BEGIN Dataset entries

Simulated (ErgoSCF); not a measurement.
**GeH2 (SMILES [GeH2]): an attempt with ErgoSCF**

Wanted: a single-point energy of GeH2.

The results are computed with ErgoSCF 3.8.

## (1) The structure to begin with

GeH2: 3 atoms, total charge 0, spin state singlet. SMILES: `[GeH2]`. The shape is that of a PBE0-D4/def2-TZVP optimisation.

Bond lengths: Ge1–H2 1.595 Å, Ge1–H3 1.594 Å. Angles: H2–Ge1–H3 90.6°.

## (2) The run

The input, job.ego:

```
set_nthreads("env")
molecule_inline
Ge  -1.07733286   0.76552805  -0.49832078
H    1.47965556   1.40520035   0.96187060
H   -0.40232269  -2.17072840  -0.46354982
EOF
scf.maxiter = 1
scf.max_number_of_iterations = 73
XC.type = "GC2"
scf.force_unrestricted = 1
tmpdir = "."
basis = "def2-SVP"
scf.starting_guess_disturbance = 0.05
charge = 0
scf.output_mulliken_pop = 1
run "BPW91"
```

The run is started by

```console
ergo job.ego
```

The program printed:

END Dataset entries

Work task: The complete listing is needed again, with each line reproduced exactly.

Response:
Simulated (ErgoSCF); not a measurement.
**GeH2 (SMILES [GeH2]): an attempt with ErgoSCF**

Wanted: a single-point energy of GeH2.

The results are computed with ErgoSCF 3.8.

## (1) The structure to begin with

GeH2: 3 atoms, total charge 0, spin state singlet. SMILES: `[GeH2]`. The shape is that of a PBE0-D4/def2-TZVP optimisation.

Bond lengths: Ge1–H2 1.595 Å, Ge1–H3 1.594 Å. Angles: H2–Ge1–H3 90.6°.

## (2) The run

The input, job.ego:

```
set_nthreads("env")
molecule_inline
Ge  -1.07733286   0.76552805  -0.49832078
H    1.47965556   1.40520035   0.96187060
H   -0.40232269  -2.17072840  -0.46354982
EOF
scf.maxiter = 1
scf.max_number_of_iterations = 73
XC.type = "GC2"
scf.force_unrestricted = 1
tmpdir = "."
basis = "def2-SVP"
scf.starting_guess_disturbance = 0.05
charge = 0
scf.output_mulliken_pop = 1
run "BPW91"
```

The run is started by

```console
ergo job.ego
```

The program printed:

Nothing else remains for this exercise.